Work instruction
When you reach the line containing "1. √5.74 = 2.40." in the entries below, start writing out each line exactly, and stop after the line containing "2. At 6.9 eV.".

Dataset content
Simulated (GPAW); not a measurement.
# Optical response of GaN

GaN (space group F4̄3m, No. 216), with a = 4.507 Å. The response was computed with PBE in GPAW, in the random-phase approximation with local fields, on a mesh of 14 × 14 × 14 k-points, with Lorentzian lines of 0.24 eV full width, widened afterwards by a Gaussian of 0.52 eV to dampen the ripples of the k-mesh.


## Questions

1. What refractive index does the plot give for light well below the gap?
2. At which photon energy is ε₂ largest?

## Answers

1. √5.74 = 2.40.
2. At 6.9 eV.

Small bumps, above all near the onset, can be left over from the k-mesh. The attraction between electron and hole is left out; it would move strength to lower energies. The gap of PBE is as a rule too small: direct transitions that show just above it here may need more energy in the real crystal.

Worked solution
1. √5.74 = 2.40.
2. At 6.9 eV.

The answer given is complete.